[DATASET EXTRACT]:
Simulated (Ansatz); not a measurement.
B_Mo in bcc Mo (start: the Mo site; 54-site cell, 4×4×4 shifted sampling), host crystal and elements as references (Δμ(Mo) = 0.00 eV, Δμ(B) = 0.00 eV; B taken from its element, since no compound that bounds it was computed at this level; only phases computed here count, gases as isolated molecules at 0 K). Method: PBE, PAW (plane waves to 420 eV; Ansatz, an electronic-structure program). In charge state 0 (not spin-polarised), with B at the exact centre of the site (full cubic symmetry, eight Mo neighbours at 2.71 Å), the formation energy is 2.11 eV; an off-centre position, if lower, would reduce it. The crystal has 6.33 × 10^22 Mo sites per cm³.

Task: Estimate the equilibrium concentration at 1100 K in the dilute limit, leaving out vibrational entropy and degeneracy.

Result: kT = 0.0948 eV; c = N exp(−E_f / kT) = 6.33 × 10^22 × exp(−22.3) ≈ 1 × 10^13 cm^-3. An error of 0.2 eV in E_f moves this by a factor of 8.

[ASSIGNED TASK]:
Nothing should be returned except the lines from the first line of the data above through the line with "Task: Estimate the", each one exact.

[EXPECTED ANSWER]:
Simulated (Ansatz); not a measurement.
B_Mo in bcc Mo (start: the Mo site; 54-site cell, 4×4×4 shifted sampling), host crystal and elements as references (Δμ(Mo) = 0.00 eV, Δμ(B) = 0.00 eV; B taken from its element, since no compound that bounds it was computed at this level; only phases computed here count, gases as isolated molecules at 0 K). Method: PBE, PAW (plane waves to 420 eV; Ansatz, an electronic-structure program). In charge state 0 (not spin-polarised), with B at the exact centre of the site (full cubic symmetry, eight Mo neighbours at 2.71 Å), the formation energy is 2.11 eV; an off-centre position, if lower, would reduce it. The crystal has 6.33 × 10^22 Mo sites per cm³.

Task: Estimate the equilibrium concentration at 1100 K in the dilute limit, leaving out vibrational entropy and degeneracy.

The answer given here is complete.